STORED DATA:
******************************

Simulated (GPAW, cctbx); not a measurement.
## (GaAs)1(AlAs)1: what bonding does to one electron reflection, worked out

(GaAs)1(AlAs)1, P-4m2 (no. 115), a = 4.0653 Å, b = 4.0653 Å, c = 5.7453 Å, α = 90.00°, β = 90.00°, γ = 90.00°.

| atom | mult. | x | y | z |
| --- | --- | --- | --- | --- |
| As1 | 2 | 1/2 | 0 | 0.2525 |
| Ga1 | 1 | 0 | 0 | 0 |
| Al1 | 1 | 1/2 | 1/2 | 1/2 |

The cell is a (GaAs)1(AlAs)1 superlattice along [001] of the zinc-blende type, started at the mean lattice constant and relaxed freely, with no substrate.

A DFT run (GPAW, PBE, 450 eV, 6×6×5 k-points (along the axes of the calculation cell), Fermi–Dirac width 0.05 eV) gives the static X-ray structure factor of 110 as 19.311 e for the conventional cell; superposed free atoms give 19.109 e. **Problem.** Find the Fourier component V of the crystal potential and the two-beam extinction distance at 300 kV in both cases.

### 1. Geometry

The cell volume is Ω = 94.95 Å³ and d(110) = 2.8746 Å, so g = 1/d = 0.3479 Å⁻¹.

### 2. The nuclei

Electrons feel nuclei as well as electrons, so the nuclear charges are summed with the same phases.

******************************

WORK ORDER: Would you retype the records above without changing a word?

TASK OUTPUT:
Simulated (GPAW, cctbx); not a measurement.
## (GaAs)1(AlAs)1: what bonding does to one electron reflection, worked out

(GaAs)1(AlAs)1, P-4m2 (no. 115), a = 4.0653 Å, b = 4.0653 Å, c = 5.7453 Å, α = 90.00°, β = 90.00°, γ = 90.00°.

| atom | mult. | x | y | z |
| --- | --- | --- | --- | --- |
| As1 | 2 | 1/2 | 0 | 0.2525 |
| Ga1 | 1 | 0 | 0 | 0 |
| Al1 | 1 | 1/2 | 1/2 | 1/2 |

The cell is a (GaAs)1(AlAs)1 superlattice along [001] of the zinc-blende type, started at the mean lattice constant and relaxed freely, with no substrate.

A DFT run (GPAW, PBE, 450 eV, 6×6×5 k-points (along the axes of the calculation cell), Fermi–Dirac width 0.05 eV) gives the static X-ray structure factor of 110 as 19.311 e for the conventional cell; superposed free atoms give 19.109 e. **Problem.** Find the Fourier component V of the crystal potential and the two-beam extinction distance at 300 kV in both cases.

### 1. Geometry

The cell volume is Ω = 94.95 Å³ and d(110) = 2.8746 Å, so g = 1/d = 0.3479 Å⁻¹.

### 2. The nuclei

Electrons feel nuclei as well as electrons, so the nuclear charges are summed with the same phases.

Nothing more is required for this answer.